Excerpted records:
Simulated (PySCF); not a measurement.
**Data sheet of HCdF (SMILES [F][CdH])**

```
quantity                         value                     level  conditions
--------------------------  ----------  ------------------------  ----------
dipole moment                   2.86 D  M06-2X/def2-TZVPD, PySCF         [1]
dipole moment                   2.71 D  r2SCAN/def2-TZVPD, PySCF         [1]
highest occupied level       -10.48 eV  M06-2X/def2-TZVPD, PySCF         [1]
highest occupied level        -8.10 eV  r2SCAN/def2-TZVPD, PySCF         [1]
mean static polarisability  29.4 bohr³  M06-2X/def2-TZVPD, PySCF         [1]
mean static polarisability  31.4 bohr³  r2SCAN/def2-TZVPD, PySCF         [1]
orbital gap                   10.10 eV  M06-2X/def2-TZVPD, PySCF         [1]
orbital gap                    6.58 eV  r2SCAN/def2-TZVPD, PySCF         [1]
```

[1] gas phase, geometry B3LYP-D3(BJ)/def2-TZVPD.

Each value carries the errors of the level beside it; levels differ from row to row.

Exercise: With the first line of the material as the start and the line containing "[1] gas phase, geometry" as the end, repeat that span exactly and add nothing.

Task answer:
Simulated (PySCF); not a measurement.
**Data sheet of HCdF (SMILES [F][CdH])**

```
quantity                         value                     level  conditions
--------------------------  ----------  ------------------------  ----------
dipole moment                   2.86 D  M06-2X/def2-TZVPD, PySCF         [1]
dipole moment                   2.71 D  r2SCAN/def2-TZVPD, PySCF         [1]
highest occupied level       -10.48 eV  M06-2X/def2-TZVPD, PySCF         [1]
highest occupied level        -8.10 eV  r2SCAN/def2-TZVPD, PySCF         [1]
mean static polarisability  29.4 bohr³  M06-2X/def2-TZVPD, PySCF         [1]
mean static polarisability  31.4 bohr³  r2SCAN/def2-TZVPD, PySCF         [1]
orbital gap                   10.10 eV  M06-2X/def2-TZVPD, PySCF         [1]
orbital gap                    6.58 eV  r2SCAN/def2-TZVPD, PySCF         [1]
```

[1] gas phase, geometry B3LYP-D3(BJ)/def2-TZVPD.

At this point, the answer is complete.